> **DATA EXCERPTS**:
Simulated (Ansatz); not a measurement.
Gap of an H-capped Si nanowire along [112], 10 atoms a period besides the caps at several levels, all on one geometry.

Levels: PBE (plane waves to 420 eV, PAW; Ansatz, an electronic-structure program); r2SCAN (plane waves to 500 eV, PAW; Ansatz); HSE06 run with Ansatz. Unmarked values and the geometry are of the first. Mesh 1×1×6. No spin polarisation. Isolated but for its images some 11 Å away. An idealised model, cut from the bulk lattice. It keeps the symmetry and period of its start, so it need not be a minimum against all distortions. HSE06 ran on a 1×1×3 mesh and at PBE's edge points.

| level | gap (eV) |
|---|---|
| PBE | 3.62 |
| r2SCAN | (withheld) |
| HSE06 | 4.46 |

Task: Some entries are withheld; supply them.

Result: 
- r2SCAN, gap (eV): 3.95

> **ASSIGNED TASK**:
Only the lines from the first line of the material above through the line that contains "Gap of an H-capped" should be quoted, each one exactly.

> **EXERCISE RESULT**:
Simulated (Ansatz); not a measurement.
Gap of an H-capped Si nanowire along [112], 10 atoms a period besides the caps at several levels, all on one geometry.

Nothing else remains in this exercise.